(EXCERPTED RECORDS Opens)
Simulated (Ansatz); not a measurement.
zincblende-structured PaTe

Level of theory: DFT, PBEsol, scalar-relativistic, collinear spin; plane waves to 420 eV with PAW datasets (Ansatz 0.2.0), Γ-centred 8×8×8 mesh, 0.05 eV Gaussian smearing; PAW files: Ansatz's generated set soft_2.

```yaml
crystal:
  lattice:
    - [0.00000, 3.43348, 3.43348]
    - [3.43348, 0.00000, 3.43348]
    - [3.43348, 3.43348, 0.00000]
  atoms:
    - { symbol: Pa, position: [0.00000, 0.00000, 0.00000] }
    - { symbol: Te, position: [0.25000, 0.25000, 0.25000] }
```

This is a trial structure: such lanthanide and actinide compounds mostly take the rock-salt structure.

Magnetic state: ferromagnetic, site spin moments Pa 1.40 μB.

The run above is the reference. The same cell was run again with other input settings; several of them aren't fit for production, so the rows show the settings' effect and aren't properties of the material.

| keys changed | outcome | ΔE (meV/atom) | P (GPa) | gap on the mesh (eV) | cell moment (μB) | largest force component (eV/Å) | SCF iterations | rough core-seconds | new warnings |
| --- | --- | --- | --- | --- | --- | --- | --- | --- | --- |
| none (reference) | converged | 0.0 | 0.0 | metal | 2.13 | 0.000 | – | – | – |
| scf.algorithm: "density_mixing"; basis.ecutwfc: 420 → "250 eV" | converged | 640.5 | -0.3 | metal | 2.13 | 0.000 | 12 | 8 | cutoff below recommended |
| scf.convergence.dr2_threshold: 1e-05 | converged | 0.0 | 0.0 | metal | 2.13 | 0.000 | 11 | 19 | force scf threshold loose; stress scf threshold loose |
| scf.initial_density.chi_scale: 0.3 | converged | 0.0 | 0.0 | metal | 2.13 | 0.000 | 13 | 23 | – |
(EXCERPTED RECORDS Closes)

In the listing above, locate the line containing "zincblende-structured PaTe" and the line containing "threshold loose |". Transcribe those two lines and everything between them, exactly as written.

zincblende-structured PaTe

Level of theory: DFT, PBEsol, scalar-relativistic, collinear spin; plane waves to 420 eV with PAW datasets (Ansatz 0.2.0), Γ-centred 8×8×8 mesh, 0.05 eV Gaussian smearing; PAW files: Ansatz's generated set soft_2.

```yaml
crystal:
  lattice:
    - [0.00000, 3.43348, 3.43348]
    - [3.43348, 0.00000, 3.43348]
    - [3.43348, 3.43348, 0.00000]
  atoms:
    - { symbol: Pa, position: [0.00000, 0.00000, 0.00000] }
    - { symbol: Te, position: [0.25000, 0.25000, 0.25000] }
```

This is a trial structure: such lanthanide and actinide compounds mostly take the rock-salt structure.

Magnetic state: ferromagnetic, site spin moments Pa 1.40 μB.

The run above is the reference. The same cell was run again with other input settings; several of them aren't fit for production, so the rows show the settings' effect and aren't properties of the material.

| keys changed | outcome | ΔE (meV/atom) | P (GPa) | gap on the mesh (eV) | cell moment (μB) | largest force component (eV/Å) | SCF iterations | rough core-seconds | new warnings |
| --- | --- | --- | --- | --- | --- | --- | --- | --- | --- |
| none (reference) | converged | 0.0 | 0.0 | metal | 2.13 | 0.000 | – | – | – |
| scf.algorithm: "density_mixing"; basis.ecutwfc: 420 → "250 eV" | converged | 640.5 | -0.3 | metal | 2.13 | 0.000 | 12 | 8 | cutoff below recommended |
| scf.convergence.dr2_threshold: 1e-05 | converged | 0.0 | 0.0 | metal | 2.13 | 0.000 | 11 | 19 | force scf threshold loose; stress scf threshold loose |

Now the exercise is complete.